ACTIVITY => Each line of the material below should be reproduced exactly.

EXTRACTED RECORDS =>
-=-=-
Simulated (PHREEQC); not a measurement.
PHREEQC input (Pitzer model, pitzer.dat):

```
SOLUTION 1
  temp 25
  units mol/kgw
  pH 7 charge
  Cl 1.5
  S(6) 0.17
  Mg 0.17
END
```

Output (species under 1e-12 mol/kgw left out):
-=-=-

SOLUTION =>
Simulated (PHREEQC); not a measurement.
PHREEQC input (Pitzer model, pitzer.dat):

```
SOLUTION 1
  temp 25
  units mol/kgw
  pH 7 charge
  Cl 1.5
  S(6) 0.17
  Mg 0.17
END
```

Output (species under 1e-12 mol/kgw left out):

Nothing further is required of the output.